Segment Start: Supplied records

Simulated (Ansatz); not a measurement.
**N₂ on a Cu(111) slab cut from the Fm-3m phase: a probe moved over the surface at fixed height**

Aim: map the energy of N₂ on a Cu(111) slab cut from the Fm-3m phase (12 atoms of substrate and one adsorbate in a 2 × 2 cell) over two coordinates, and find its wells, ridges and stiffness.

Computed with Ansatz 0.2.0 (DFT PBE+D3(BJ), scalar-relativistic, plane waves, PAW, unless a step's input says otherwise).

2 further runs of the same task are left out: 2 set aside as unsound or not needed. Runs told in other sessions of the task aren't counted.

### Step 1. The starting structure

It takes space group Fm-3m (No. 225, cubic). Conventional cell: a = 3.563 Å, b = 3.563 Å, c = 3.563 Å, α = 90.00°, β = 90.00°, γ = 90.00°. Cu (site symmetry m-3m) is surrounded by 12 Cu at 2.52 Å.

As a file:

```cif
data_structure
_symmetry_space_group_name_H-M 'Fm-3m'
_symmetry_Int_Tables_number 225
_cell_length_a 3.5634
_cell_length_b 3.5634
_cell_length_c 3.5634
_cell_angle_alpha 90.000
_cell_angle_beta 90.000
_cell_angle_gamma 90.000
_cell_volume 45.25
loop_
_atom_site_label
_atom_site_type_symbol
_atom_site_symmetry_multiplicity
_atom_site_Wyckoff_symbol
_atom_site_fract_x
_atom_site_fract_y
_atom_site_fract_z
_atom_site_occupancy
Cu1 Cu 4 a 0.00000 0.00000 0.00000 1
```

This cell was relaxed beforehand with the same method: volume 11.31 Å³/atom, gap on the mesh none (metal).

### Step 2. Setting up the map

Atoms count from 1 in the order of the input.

Segment End: Supplied records

- [Required action]: Print the full listing verbatim. Leave nothing out.

- [Worked solution]:
Simulated (Ansatz); not a measurement.
**N₂ on a Cu(111) slab cut from the Fm-3m phase: a probe moved over the surface at fixed height**

Aim: map the energy of N₂ on a Cu(111) slab cut from the Fm-3m phase (12 atoms of substrate and one adsorbate in a 2 × 2 cell) over two coordinates, and find its wells, ridges and stiffness.

Computed with Ansatz 0.2.0 (DFT PBE+D3(BJ), scalar-relativistic, plane waves, PAW, unless a step's input says otherwise).

2 further runs of the same task are left out: 2 set aside as unsound or not needed. Runs told in other sessions of the task aren't counted.

### Step 1. The starting structure

It takes space group Fm-3m (No. 225, cubic). Conventional cell: a = 3.563 Å, b = 3.563 Å, c = 3.563 Å, α = 90.00°, β = 90.00°, γ = 90.00°. Cu (site symmetry m-3m) is surrounded by 12 Cu at 2.52 Å.

As a file:

```cif
data_structure
_symmetry_space_group_name_H-M 'Fm-3m'
_symmetry_Int_Tables_number 225
_cell_length_a 3.5634
_cell_length_b 3.5634
_cell_length_c 3.5634
_cell_angle_alpha 90.000
_cell_angle_beta 90.000
_cell_angle_gamma 90.000
_cell_volume 45.25
loop_
_atom_site_label
_atom_site_type_symbol
_atom_site_symmetry_multiplicity
_atom_site_Wyckoff_symbol
_atom_site_fract_x
_atom_site_fract_y
_atom_site_fract_z
_atom_site_occupancy
Cu1 Cu 4 a 0.00000 0.00000 0.00000 1
```

This cell was relaxed beforehand with the same method: volume 11.31 Å³/atom, gap on the mesh none (metal).

### Step 2. Setting up the map

Atoms count from 1 in the order of the input.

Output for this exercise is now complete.